Data extract START
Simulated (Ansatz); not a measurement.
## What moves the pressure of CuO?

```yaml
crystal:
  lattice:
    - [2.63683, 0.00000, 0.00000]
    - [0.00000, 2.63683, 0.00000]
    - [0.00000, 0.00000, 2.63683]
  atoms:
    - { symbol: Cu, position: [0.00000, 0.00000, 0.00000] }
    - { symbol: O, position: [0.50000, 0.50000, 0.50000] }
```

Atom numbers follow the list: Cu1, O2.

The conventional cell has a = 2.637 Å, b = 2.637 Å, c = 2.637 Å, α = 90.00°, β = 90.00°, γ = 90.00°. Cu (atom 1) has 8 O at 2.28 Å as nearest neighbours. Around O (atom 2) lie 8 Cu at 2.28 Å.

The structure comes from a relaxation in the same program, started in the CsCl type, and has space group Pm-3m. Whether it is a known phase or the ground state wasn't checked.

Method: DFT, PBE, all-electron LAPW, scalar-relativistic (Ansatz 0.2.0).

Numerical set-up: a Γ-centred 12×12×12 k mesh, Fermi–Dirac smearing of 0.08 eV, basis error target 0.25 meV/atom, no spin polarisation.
Data extract END

Brief: Give back the listing exactly, please, from its first line to the line containing "Method: DFT, PBE, all-electron", inclusive, and nothing past that line.

Written response:
Simulated (Ansatz); not a measurement.
## What moves the pressure of CuO?

```yaml
crystal:
  lattice:
    - [2.63683, 0.00000, 0.00000]
    - [0.00000, 2.63683, 0.00000]
    - [0.00000, 0.00000, 2.63683]
  atoms:
    - { symbol: Cu, position: [0.00000, 0.00000, 0.00000] }
    - { symbol: O, position: [0.50000, 0.50000, 0.50000] }
```

Atom numbers follow the list: Cu1, O2.

The conventional cell has a = 2.637 Å, b = 2.637 Å, c = 2.637 Å, α = 90.00°, β = 90.00°, γ = 90.00°. Cu (atom 1) has 8 O at 2.28 Å as nearest neighbours. Around O (atom 2) lie 8 Cu at 2.28 Å.

The structure comes from a relaxation in the same program, started in the CsCl type, and has space group Pm-3m. Whether it is a known phase or the ground state wasn't checked.

Method: DFT, PBE, all-electron LAPW, scalar-relativistic (Ansatz 0.2.0).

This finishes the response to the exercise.